» **Work request**
Retype verbatim the lines of the listing, from the very first through the line with "One setting was".

» **Records supplied**
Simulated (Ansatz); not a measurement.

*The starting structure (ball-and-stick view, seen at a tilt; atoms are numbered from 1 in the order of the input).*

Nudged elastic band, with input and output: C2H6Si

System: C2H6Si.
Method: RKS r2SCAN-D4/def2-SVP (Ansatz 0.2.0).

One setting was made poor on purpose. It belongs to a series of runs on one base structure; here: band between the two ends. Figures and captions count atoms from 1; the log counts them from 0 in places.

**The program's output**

» **Response box**
Simulated (Ansatz); not a measurement.

*The starting structure (ball-and-stick view, seen at a tilt; atoms are numbered from 1 in the order of the input).*

Nudged elastic band, with input and output: C2H6Si

System: C2H6Si.
Method: RKS r2SCAN-D4/def2-SVP (Ansatz 0.2.0).

One setting was made poor on purpose. It belongs to a series of runs on one base structure; here: band between the two ends. Figures and captions count atoms from 1; the log counts them from 0 in places.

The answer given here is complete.